RECORDS SUPPLIED —
* * * * *

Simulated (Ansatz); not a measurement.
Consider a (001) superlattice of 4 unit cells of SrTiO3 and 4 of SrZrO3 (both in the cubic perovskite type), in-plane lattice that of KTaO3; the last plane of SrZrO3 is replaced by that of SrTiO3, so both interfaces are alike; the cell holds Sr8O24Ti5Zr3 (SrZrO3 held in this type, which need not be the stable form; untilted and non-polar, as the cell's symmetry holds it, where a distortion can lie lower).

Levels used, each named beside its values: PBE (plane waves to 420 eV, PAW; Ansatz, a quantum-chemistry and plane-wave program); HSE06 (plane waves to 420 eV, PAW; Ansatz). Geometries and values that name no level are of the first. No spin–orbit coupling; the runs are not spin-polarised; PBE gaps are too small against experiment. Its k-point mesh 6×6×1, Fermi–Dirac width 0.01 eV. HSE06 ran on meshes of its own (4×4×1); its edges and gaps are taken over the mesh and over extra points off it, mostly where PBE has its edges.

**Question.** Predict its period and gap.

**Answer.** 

* * * * *

TASK ITEM —
Exact reproduction of the entire listing is required.

PROBLEM SOLUTION —
Simulated (Ansatz); not a measurement.
Consider a (001) superlattice of 4 unit cells of SrTiO3 and 4 of SrZrO3 (both in the cubic perovskite type), in-plane lattice that of KTaO3; the last plane of SrZrO3 is replaced by that of SrTiO3, so both interfaces are alike; the cell holds Sr8O24Ti5Zr3 (SrZrO3 held in this type, which need not be the stable form; untilted and non-polar, as the cell's symmetry holds it, where a distortion can lie lower).

Levels used, each named beside its values: PBE (plane waves to 420 eV, PAW; Ansatz, a quantum-chemistry and plane-wave program); HSE06 (plane waves to 420 eV, PAW; Ansatz). Geometries and values that name no level are of the first. No spin–orbit coupling; the runs are not spin-polarised; PBE gaps are too small against experiment. Its k-point mesh 6×6×1, Fermi–Dirac width 0.01 eV. HSE06 ran on meshes of its own (4×4×1); its edges and gaps are taken over the mesh and over extra points off it, mostly where PBE has its edges.

**Question.** Predict its period and gap.

**Answer.** 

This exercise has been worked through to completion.